**Work task:** This exercise calls for every record to be set down exactly.

**Record extracts:**
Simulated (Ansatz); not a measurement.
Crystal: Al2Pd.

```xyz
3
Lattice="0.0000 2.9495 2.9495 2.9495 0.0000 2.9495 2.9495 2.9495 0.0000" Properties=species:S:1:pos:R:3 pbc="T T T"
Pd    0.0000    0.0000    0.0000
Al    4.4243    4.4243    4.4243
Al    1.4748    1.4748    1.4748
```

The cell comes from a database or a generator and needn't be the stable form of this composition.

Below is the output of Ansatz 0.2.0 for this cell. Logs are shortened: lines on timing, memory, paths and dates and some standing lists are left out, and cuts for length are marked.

**Reply:**
Simulated (Ansatz); not a measurement.
Crystal: Al2Pd.

```xyz
3
Lattice="0.0000 2.9495 2.9495 2.9495 0.0000 2.9495 2.9495 2.9495 0.0000" Properties=species:S:1:pos:R:3 pbc="T T T"
Pd    0.0000    0.0000    0.0000
Al    4.4243    4.4243    4.4243
Al    1.4748    1.4748    1.4748
```

The cell comes from a database or a generator and needn't be the stable form of this composition.

Below is the output of Ansatz 0.2.0 for this cell. Logs are shortened: lines on timing, memory, paths and dates and some standing lists are left out, and cuts for length are marked.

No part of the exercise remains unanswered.